Assigned task:
Copy out the first line of the listing and every line after it, exactly, until you have copied the line containing "This step treats".

Supplied entries:
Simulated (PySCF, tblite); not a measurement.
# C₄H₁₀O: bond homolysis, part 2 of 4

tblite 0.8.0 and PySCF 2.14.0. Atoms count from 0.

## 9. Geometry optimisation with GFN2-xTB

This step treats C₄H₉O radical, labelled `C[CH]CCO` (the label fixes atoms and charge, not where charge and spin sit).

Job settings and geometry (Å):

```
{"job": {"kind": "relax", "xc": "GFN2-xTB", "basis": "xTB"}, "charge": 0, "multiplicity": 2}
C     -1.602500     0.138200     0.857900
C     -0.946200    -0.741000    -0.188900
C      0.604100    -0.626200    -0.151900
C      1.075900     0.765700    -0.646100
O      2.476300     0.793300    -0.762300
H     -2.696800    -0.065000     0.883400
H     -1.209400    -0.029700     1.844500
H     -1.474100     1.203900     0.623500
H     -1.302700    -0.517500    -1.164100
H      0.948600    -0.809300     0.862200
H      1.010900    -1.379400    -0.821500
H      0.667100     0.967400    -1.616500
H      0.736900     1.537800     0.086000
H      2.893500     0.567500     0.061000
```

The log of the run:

Problem solution:
Simulated (PySCF, tblite); not a measurement.
# C₄H₁₀O: bond homolysis, part 2 of 4

tblite 0.8.0 and PySCF 2.14.0. Atoms count from 0.

## 9. Geometry optimisation with GFN2-xTB

This step treats C₄H₉O radical, labelled `C[CH]CCO` (the label fixes atoms and charge, not where charge and spin sit).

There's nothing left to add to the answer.